START Dataset content

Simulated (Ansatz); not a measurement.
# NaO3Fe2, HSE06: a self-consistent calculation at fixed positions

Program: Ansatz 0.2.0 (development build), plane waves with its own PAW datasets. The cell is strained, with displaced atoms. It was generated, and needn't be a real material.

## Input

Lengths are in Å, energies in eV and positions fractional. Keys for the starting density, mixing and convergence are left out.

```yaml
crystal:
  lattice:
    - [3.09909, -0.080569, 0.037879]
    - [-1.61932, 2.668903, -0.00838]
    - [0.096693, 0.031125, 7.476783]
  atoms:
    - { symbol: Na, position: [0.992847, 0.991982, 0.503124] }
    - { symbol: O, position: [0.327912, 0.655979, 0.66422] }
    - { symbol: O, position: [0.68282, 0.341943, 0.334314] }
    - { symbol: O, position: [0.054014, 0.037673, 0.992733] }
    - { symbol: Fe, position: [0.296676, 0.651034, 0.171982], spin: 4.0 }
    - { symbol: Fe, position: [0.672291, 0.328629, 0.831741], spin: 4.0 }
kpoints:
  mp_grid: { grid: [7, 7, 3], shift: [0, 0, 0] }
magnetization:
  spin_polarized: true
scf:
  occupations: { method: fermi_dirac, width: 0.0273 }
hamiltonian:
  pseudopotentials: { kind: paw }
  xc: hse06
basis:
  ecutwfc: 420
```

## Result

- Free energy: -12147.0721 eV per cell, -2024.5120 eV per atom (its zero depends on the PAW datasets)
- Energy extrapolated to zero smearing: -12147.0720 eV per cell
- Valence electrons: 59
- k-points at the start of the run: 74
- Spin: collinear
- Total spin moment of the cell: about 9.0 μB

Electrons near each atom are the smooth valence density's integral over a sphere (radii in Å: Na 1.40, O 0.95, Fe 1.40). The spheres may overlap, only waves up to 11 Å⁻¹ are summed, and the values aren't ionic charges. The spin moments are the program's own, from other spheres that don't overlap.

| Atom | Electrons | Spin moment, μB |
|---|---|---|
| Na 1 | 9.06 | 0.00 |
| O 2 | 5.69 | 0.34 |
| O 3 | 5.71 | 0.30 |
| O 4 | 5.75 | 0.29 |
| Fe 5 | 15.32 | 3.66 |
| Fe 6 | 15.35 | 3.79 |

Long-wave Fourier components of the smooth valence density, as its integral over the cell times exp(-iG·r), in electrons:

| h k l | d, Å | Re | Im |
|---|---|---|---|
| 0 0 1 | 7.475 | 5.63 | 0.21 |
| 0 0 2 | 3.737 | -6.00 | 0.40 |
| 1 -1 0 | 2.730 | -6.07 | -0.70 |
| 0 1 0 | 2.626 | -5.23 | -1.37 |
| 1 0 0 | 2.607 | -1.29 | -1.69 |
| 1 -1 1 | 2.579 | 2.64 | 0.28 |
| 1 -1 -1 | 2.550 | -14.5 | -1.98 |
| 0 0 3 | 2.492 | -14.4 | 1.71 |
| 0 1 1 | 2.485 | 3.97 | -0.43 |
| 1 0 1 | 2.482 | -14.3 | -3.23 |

END Dataset content

▶ Assignment
Using the material above, transcribe exactly the lines from the line with "-5.23 | -1.37 |" to the line with "3.97 | -0.43 |"; both count, and nothing else goes in.

▶ Response
| 0 1 0 | 2.626 | -5.23 | -1.37 |
| 1 0 0 | 2.607 | -1.29 | -1.69 |
| 1 -1 1 | 2.579 | 2.64 | 0.28 |
| 1 -1 -1 | 2.550 | -14.5 | -1.98 |
| 0 0 3 | 2.492 | -14.4 | 1.71 |
| 0 1 1 | 2.485 | 3.97 | -0.43 |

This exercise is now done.